◆ **Required action**:
Every line of the material is to be repeated exactly as it stands.

◆ **Extracted data**:
════════════════

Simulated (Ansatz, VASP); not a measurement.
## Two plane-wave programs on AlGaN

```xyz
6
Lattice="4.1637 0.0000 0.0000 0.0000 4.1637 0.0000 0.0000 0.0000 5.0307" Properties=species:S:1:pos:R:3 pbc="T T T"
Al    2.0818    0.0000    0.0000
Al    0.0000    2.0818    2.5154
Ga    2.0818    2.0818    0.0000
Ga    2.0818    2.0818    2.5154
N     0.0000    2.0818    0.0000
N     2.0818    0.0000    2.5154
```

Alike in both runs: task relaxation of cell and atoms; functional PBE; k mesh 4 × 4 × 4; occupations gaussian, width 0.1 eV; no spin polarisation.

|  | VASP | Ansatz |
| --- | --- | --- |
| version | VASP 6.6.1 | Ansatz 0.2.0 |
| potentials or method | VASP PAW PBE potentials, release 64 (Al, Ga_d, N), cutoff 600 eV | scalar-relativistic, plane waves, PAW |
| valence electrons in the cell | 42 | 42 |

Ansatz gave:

════════════════

◆ **Task output**:
Simulated (Ansatz, VASP); not a measurement.
## Two plane-wave programs on AlGaN

```xyz
6
Lattice="4.1637 0.0000 0.0000 0.0000 4.1637 0.0000 0.0000 0.0000 5.0307" Properties=species:S:1:pos:R:3 pbc="T T T"
Al    2.0818    0.0000    0.0000
Al    0.0000    2.0818    2.5154
Ga    2.0818    2.0818    0.0000
Ga    2.0818    2.0818    2.5154
N     0.0000    2.0818    0.0000
N     2.0818    0.0000    2.5154
```

Alike in both runs: task relaxation of cell and atoms; functional PBE; k mesh 4 × 4 × 4; occupations gaussian, width 0.1 eV; no spin polarisation.

|  | VASP | Ansatz |
| --- | --- | --- |
| version | VASP 6.6.1 | Ansatz 0.2.0 |
| potentials or method | VASP PAW PBE potentials, release 64 (Al, Ga_d, N), cutoff 600 eV | scalar-relativistic, plane waves, PAW |
| valence electrons in the cell | 42 | 42 |

Ansatz gave:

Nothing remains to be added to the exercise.